[Data section]

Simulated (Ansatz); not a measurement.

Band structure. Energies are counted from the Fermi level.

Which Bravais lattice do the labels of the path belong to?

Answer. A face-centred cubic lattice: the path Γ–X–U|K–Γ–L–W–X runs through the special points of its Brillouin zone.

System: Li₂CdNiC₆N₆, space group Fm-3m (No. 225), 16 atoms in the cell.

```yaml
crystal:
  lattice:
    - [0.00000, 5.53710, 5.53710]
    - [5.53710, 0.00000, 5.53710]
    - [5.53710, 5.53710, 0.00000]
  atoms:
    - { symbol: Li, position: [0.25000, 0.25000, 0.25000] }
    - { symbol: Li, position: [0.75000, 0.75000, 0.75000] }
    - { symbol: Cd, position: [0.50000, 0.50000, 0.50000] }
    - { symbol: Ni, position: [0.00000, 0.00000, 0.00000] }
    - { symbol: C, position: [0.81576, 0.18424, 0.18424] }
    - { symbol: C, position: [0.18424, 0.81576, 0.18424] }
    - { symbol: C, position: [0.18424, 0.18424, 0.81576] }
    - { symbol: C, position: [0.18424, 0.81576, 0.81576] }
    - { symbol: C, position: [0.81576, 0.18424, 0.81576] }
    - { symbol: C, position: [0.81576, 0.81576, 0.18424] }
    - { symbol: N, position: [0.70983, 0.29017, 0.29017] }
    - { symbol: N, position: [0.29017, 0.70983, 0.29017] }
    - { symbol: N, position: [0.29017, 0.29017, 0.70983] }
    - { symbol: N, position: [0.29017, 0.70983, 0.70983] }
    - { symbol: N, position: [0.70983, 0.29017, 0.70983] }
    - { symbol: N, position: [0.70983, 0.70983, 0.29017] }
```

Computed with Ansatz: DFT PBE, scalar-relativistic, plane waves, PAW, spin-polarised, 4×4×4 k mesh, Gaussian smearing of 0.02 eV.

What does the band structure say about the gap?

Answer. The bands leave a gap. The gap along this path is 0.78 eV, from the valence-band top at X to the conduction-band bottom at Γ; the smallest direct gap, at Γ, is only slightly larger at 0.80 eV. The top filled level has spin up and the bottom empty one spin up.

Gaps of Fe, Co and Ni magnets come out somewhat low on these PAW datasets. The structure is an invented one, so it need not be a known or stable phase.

[/Data section]

- Action item -
Nothing but the lines from the top of the entries above through the line with "Answer. A face-centred" should be set down, each exactly as written.

- Exercise output -
Simulated (Ansatz); not a measurement.

Band structure. Energies are counted from the Fermi level.

Which Bravais lattice do the labels of the path belong to?

Answer. A face-centred cubic lattice: the path Γ–X–U|K–Γ–L–W–X runs through the special points of its Brillouin zone.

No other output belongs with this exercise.